** DATASET follows **

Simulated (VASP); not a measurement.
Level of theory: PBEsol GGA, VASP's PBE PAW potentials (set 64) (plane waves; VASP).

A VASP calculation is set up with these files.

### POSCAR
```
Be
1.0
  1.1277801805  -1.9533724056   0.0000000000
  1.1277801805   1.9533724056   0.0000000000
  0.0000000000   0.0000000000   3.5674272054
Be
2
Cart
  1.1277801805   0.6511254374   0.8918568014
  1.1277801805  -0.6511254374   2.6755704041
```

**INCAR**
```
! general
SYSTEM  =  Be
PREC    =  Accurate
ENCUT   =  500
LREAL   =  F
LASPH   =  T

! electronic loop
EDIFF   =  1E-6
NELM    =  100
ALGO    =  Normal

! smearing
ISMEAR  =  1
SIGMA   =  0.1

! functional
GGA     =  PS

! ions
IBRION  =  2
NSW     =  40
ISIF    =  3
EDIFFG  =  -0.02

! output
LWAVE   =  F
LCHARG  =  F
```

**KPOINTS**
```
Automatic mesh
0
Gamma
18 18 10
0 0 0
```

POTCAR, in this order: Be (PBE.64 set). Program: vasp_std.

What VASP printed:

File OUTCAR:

** End of DATASET **

ASSIGNED TASK
Transcribe all of the data exactly, leaving no line out.

REPLY
Simulated (VASP); not a measurement.
Level of theory: PBEsol GGA, VASP's PBE PAW potentials (set 64) (plane waves; VASP).

A VASP calculation is set up with these files.

### POSCAR
```
Be
1.0
  1.1277801805  -1.9533724056   0.0000000000
  1.1277801805   1.9533724056   0.0000000000
  0.0000000000   0.0000000000   3.5674272054
Be
2
Cart
  1.1277801805   0.6511254374   0.8918568014
  1.1277801805  -0.6511254374   2.6755704041
```

**INCAR**
```
! general
SYSTEM  =  Be
PREC    =  Accurate
ENCUT   =  500
LREAL   =  F
LASPH   =  T

! electronic loop
EDIFF   =  1E-6
NELM    =  100
ALGO    =  Normal

! smearing
ISMEAR  =  1
SIGMA   =  0.1

! functional
GGA     =  PS

! ions
IBRION  =  2
NSW     =  40
ISIF    =  3
EDIFFG  =  -0.02

! output
LWAVE   =  F
LCHARG  =  F
```

**KPOINTS**
```
Automatic mesh
0
Gamma
18 18 10
0 0 0
```

POTCAR, in this order: Be (PBE.64 set). Program: vasp_std.

What VASP printed:

File OUTCAR:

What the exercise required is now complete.